● **Assigned task**:
In the material below, transcribe every line from the first through the line holding "5.504 | W | 8 |", exactly, and stop after that line.

################

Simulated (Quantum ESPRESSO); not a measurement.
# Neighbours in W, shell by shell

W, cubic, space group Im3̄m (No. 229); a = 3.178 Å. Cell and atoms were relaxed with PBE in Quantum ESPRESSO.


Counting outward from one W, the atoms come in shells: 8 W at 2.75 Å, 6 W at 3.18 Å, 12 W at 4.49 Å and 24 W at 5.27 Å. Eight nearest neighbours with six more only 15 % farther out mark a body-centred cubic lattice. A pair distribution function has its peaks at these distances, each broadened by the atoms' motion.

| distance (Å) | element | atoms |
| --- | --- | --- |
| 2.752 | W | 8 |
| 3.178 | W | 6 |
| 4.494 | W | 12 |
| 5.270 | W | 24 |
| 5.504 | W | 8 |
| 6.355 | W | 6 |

################

● **Your solution**:
Simulated (Quantum ESPRESSO); not a measurement.
# Neighbours in W, shell by shell

W, cubic, space group Im3̄m (No. 229); a = 3.178 Å. Cell and atoms were relaxed with PBE in Quantum ESPRESSO.


Counting outward from one W, the atoms come in shells: 8 W at 2.75 Å, 6 W at 3.18 Å, 12 W at 4.49 Å and 24 W at 5.27 Å. Eight nearest neighbours with six more only 15 % farther out mark a body-centred cubic lattice. A pair distribution function has its peaks at these distances, each broadened by the atoms' motion.

| distance (Å) | element | atoms |
| --- | --- | --- |
| 2.752 | W | 8 |
| 3.178 | W | 6 |
| 4.494 | W | 12 |
| 5.270 | W | 24 |
| 5.504 | W | 8 |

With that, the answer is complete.